Exercise.
Stop after the line containing "Task: Estimate the band gap on the k mesh."; retype every line of the data before it exactly, starting from the first.

Excerpted records.
┌──
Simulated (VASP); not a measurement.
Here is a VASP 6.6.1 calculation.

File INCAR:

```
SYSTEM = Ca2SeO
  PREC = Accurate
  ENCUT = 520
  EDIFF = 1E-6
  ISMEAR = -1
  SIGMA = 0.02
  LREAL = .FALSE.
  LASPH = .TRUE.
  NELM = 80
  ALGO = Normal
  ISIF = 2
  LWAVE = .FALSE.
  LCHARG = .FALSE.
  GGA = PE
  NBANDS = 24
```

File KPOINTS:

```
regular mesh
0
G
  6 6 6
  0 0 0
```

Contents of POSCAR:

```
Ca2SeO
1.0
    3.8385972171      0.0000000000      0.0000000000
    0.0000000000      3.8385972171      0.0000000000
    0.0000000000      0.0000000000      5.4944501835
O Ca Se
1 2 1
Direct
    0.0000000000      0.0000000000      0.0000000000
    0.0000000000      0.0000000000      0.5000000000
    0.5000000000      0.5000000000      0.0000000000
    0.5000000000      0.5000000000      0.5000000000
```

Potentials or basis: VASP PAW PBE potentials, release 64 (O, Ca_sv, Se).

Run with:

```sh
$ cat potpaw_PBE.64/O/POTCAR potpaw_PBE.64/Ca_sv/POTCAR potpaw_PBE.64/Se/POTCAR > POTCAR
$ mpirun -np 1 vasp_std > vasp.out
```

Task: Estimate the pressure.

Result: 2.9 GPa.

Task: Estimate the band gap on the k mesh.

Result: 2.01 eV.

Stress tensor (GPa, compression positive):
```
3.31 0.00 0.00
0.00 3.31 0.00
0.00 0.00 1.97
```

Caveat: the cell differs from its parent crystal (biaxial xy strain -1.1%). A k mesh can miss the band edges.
└──

Response.
Simulated (VASP); not a measurement.
Here is a VASP 6.6.1 calculation.

File INCAR:

```
SYSTEM = Ca2SeO
  PREC = Accurate
  ENCUT = 520
  EDIFF = 1E-6
  ISMEAR = -1
  SIGMA = 0.02
  LREAL = .FALSE.
  LASPH = .TRUE.
  NELM = 80
  ALGO = Normal
  ISIF = 2
  LWAVE = .FALSE.
  LCHARG = .FALSE.
  GGA = PE
  NBANDS = 24
```

File KPOINTS:

```
regular mesh
0
G
  6 6 6
  0 0 0
```

Contents of POSCAR:

```
Ca2SeO
1.0
    3.8385972171      0.0000000000      0.0000000000
    0.0000000000      3.8385972171      0.0000000000
    0.0000000000      0.0000000000      5.4944501835
O Ca Se
1 2 1
Direct
    0.0000000000      0.0000000000      0.0000000000
    0.0000000000      0.0000000000      0.5000000000
    0.5000000000      0.5000000000      0.0000000000
    0.5000000000      0.5000000000      0.5000000000
```

Potentials or basis: VASP PAW PBE potentials, release 64 (O, Ca_sv, Se).

Run with:

```sh
$ cat potpaw_PBE.64/O/POTCAR potpaw_PBE.64/Ca_sv/POTCAR potpaw_PBE.64/Se/POTCAR > POTCAR
$ mpirun -np 1 vasp_std > vasp.out
```

Task: Estimate the pressure.

Result: 2.9 GPa.

Task: Estimate the band gap on the k mesh.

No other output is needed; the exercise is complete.